Assignment:
Please give back word for word the lines below, from the first one through the one with "From 21.4 kJ/mol".

━━ Data shown

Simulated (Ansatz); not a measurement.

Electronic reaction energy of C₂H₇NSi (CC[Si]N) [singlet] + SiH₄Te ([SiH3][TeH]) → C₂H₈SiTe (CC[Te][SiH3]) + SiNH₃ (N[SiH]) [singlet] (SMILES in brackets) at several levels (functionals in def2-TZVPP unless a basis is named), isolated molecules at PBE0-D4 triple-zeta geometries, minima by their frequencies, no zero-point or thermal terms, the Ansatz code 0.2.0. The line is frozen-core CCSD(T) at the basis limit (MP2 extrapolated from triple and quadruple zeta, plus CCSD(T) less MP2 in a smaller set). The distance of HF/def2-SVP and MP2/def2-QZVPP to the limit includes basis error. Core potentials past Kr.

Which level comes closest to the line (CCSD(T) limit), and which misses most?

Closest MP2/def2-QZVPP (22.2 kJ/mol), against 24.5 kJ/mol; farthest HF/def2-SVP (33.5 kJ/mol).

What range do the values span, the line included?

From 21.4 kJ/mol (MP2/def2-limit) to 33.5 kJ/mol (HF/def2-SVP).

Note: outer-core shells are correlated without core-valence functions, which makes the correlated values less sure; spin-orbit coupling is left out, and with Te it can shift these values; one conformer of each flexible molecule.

━━━━

Written answer:
Simulated (Ansatz); not a measurement.

Electronic reaction energy of C₂H₇NSi (CC[Si]N) [singlet] + SiH₄Te ([SiH3][TeH]) → C₂H₈SiTe (CC[Te][SiH3]) + SiNH₃ (N[SiH]) [singlet] (SMILES in brackets) at several levels (functionals in def2-TZVPP unless a basis is named), isolated molecules at PBE0-D4 triple-zeta geometries, minima by their frequencies, no zero-point or thermal terms, the Ansatz code 0.2.0. The line is frozen-core CCSD(T) at the basis limit (MP2 extrapolated from triple and quadruple zeta, plus CCSD(T) less MP2 in a smaller set). The distance of HF/def2-SVP and MP2/def2-QZVPP to the limit includes basis error. Core potentials past Kr.

Which level comes closest to the line (CCSD(T) limit), and which misses most?

Closest MP2/def2-QZVPP (22.2 kJ/mol), against 24.5 kJ/mol; farthest HF/def2-SVP (33.5 kJ/mol).

What range do the values span, the line included?

From 21.4 kJ/mol (MP2/def2-limit) to 33.5 kJ/mol (HF/def2-SVP).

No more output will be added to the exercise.